== Segment start ==
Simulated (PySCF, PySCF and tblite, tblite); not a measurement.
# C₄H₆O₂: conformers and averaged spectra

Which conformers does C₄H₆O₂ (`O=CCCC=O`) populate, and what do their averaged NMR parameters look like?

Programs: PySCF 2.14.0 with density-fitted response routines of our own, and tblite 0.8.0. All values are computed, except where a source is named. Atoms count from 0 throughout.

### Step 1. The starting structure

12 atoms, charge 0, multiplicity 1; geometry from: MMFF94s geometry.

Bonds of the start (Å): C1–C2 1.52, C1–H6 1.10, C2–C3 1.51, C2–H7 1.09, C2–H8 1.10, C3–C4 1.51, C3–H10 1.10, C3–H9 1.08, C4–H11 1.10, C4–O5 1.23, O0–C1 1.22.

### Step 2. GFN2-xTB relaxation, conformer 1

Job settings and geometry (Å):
== Segment end ==

**BRIEF:**
Go through the records and output them all, word for word.

**WRITTEN SOLUTION:**
Simulated (PySCF, PySCF and tblite, tblite); not a measurement.
# C₄H₆O₂: conformers and averaged spectra

Which conformers does C₄H₆O₂ (`O=CCCC=O`) populate, and what do their averaged NMR parameters look like?

Programs: PySCF 2.14.0 with density-fitted response routines of our own, and tblite 0.8.0. All values are computed, except where a source is named. Atoms count from 0 throughout.

### Step 1. The starting structure

12 atoms, charge 0, multiplicity 1; geometry from: MMFF94s geometry.

Bonds of the start (Å): C1–C2 1.52, C1–H6 1.10, C2–C3 1.51, C2–H7 1.09, C2–H8 1.10, C3–C4 1.51, C3–H10 1.10, C3–H9 1.08, C4–H11 1.10, C4–O5 1.23, O0–C1 1.22.

### Step 2. GFN2-xTB relaxation, conformer 1

Job settings and geometry (Å):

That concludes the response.